Entries shown:
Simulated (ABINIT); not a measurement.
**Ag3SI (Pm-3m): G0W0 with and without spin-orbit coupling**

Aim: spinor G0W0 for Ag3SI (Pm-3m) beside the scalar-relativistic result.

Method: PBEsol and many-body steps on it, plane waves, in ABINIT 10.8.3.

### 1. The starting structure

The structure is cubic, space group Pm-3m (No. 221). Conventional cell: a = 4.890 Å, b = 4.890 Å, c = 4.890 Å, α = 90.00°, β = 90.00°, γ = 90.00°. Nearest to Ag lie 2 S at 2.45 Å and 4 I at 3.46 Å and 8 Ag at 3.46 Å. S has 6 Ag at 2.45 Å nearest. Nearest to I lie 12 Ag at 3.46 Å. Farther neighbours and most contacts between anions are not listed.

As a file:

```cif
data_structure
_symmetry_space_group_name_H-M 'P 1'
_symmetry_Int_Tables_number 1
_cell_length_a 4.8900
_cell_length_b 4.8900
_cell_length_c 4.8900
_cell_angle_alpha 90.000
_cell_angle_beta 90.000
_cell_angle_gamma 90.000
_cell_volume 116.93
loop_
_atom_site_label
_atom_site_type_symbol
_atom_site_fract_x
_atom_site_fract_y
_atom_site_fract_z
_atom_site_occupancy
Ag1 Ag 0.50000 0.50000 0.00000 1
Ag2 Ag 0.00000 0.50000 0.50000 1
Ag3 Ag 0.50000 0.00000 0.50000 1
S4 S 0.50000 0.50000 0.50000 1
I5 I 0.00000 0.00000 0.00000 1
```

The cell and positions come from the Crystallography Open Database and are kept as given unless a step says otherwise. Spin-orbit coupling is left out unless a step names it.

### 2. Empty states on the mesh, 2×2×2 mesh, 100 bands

Assigned task: Give back, word for word, only the lines above from the line holding "The structure is" to the line holding "The cell and", both included.

Your response:
The structure is cubic, space group Pm-3m (No. 221). Conventional cell: a = 4.890 Å, b = 4.890 Å, c = 4.890 Å, α = 90.00°, β = 90.00°, γ = 90.00°. Nearest to Ag lie 2 S at 2.45 Å and 4 I at 3.46 Å and 8 Ag at 3.46 Å. S has 6 Ag at 2.45 Å nearest. Nearest to I lie 12 Ag at 3.46 Å. Farther neighbours and most contacts between anions are not listed.

As a file:

```cif
data_structure
_symmetry_space_group_name_H-M 'P 1'
_symmetry_Int_Tables_number 1
_cell_length_a 4.8900
_cell_length_b 4.8900
_cell_length_c 4.8900
_cell_angle_alpha 90.000
_cell_angle_beta 90.000
_cell_angle_gamma 90.000
_cell_volume 116.93
loop_
_atom_site_label
_atom_site_type_symbol
_atom_site_fract_x
_atom_site_fract_y
_atom_site_fract_z
_atom_site_occupancy
Ag1 Ag 0.50000 0.50000 0.00000 1
Ag2 Ag 0.00000 0.50000 0.50000 1
Ag3 Ag 0.50000 0.00000 0.50000 1
S4 S 0.50000 0.50000 0.50000 1
I5 I 0.00000 0.00000 0.00000 1
```

The cell and positions come from the Crystallography Open Database and are kept as given unless a step says otherwise. Spin-orbit coupling is left out unless a step names it.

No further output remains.